(Dataset entries)
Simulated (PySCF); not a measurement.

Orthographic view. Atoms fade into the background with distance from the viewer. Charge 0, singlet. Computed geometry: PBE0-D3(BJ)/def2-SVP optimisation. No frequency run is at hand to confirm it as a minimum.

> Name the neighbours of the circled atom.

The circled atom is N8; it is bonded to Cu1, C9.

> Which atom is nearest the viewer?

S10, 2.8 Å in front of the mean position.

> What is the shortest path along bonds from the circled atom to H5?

(Action item)
Restate all of the material exactly.

(Exercise answer)
Simulated (PySCF); not a measurement.

Orthographic view. Atoms fade into the background with distance from the viewer. Charge 0, singlet. Computed geometry: PBE0-D3(BJ)/def2-SVP optimisation. No frequency run is at hand to confirm it as a minimum.

> Name the neighbours of the circled atom.

The circled atom is N8; it is bonded to Cu1, C9.

> Which atom is nearest the viewer?

S10, 2.8 Å in front of the mean position.

> What is the shortest path along bonds from the circled atom to H5?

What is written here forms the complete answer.